* [ASSIGNED TASK]: Begin at the line containing "-0.02 | -4.2 |" in the data below and go on through the line containing "0.04 | -1.9 |", repeating each line exactly; include both ends and no other line.

* [GIVEN ENTRIES]:
=== Section Start ===

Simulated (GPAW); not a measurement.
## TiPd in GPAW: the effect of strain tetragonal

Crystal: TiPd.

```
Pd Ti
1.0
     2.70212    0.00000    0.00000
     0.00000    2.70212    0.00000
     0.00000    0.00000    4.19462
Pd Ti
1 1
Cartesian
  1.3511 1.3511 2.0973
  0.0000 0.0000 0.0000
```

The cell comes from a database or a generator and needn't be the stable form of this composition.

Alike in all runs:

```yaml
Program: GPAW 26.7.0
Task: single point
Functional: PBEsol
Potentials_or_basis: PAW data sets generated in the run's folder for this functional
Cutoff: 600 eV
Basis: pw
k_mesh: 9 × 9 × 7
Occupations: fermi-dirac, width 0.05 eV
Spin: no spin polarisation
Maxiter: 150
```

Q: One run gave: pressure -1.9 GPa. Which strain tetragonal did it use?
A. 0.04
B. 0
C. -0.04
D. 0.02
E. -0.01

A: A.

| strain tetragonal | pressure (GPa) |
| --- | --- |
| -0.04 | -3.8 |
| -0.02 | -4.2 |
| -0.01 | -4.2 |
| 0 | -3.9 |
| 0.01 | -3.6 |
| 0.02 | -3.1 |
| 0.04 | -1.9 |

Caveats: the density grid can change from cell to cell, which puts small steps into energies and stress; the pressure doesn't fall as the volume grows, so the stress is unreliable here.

=== Section End ===

* [TASK SOLUTION]:
| -0.02 | -4.2 |
| -0.01 | -4.2 |
| 0 | -3.9 |
| 0.01 | -3.6 |
| 0.02 | -3.1 |
| 0.04 | -1.9 |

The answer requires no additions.